WORK INSTRUCTION: Print the whole listing, character for character.

________________
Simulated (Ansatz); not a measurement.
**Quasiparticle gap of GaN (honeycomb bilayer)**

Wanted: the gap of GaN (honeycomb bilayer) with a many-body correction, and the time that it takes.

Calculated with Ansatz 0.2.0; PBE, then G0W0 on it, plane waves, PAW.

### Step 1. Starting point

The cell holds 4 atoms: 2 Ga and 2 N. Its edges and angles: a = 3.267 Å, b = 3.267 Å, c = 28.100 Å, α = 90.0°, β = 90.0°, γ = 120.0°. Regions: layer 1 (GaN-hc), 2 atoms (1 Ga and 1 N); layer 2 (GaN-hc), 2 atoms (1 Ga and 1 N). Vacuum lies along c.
________________

TASK RESULT:
Simulated (Ansatz); not a measurement.
**Quasiparticle gap of GaN (honeycomb bilayer)**

Wanted: the gap of GaN (honeycomb bilayer) with a many-body correction, and the time that it takes.

Calculated with Ansatz 0.2.0; PBE, then G0W0 on it, plane waves, PAW.

### Step 1. Starting point

The cell holds 4 atoms: 2 Ga and 2 N. Its edges and angles: a = 3.267 Å, b = 3.267 Å, c = 28.100 Å, α = 90.0°, β = 90.0°, γ = 120.0°. Regions: layer 1 (GaN-hc), 2 atoms (1 Ga and 1 N); layer 2 (GaN-hc), 2 atoms (1 Ga and 1 N). Vacuum lies along c.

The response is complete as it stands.